## INPUT DATA
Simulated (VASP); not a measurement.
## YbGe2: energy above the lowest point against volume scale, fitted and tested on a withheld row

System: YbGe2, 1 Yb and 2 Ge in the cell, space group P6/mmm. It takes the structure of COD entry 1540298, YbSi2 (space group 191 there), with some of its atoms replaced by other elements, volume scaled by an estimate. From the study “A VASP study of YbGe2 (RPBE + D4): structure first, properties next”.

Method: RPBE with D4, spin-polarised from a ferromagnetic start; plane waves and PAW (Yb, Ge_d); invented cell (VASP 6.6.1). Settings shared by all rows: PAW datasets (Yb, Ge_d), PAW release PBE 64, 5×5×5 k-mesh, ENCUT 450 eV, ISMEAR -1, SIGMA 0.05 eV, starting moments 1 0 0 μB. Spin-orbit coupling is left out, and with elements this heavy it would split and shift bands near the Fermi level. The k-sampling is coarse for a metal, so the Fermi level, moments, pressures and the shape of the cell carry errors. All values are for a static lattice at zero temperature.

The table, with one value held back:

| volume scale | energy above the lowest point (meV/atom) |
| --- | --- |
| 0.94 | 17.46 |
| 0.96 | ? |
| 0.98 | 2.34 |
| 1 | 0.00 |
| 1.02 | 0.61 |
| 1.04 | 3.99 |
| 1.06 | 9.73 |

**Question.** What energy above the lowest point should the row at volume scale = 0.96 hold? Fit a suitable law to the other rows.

## BRIEF
Once you find the line containing "1.06 | 9.73 |", stop: reproduce exactly that line and every line of the data before it, and nothing else.

## RESPONSE
Simulated (VASP); not a measurement.
## YbGe2: energy above the lowest point against volume scale, fitted and tested on a withheld row

System: YbGe2, 1 Yb and 2 Ge in the cell, space group P6/mmm. It takes the structure of COD entry 1540298, YbSi2 (space group 191 there), with some of its atoms replaced by other elements, volume scaled by an estimate. From the study “A VASP study of YbGe2 (RPBE + D4): structure first, properties next”.

Method: RPBE with D4, spin-polarised from a ferromagnetic start; plane waves and PAW (Yb, Ge_d); invented cell (VASP 6.6.1). Settings shared by all rows: PAW datasets (Yb, Ge_d), PAW release PBE 64, 5×5×5 k-mesh, ENCUT 450 eV, ISMEAR -1, SIGMA 0.05 eV, starting moments 1 0 0 μB. Spin-orbit coupling is left out, and with elements this heavy it would split and shift bands near the Fermi level. The k-sampling is coarse for a metal, so the Fermi level, moments, pressures and the shape of the cell carry errors. All values are for a static lattice at zero temperature.

The table, with one value held back:

| volume scale | energy above the lowest point (meV/atom) |
| --- | --- |
| 0.94 | 17.46 |
| 0.96 | ? |
| 0.98 | 2.34 |
| 1 | 0.00 |
| 1.02 | 0.61 |
| 1.04 | 3.99 |
| 1.06 | 9.73 |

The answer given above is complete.